*DATASET ENTRIES:*
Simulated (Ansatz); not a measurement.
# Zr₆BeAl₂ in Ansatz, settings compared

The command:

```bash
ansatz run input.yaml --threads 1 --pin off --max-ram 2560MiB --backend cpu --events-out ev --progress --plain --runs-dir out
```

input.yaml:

*WORK REQUEST:* Without leaving anything out, repeat every entry shown above.

*TASK RESPONSE:*
Simulated (Ansatz); not a measurement.
# Zr₆BeAl₂ in Ansatz, settings compared

The command:

```bash
ansatz run input.yaml --threads 1 --pin off --max-ram 2560MiB --backend cpu --events-out ev --progress --plain --runs-dir out
```

input.yaml:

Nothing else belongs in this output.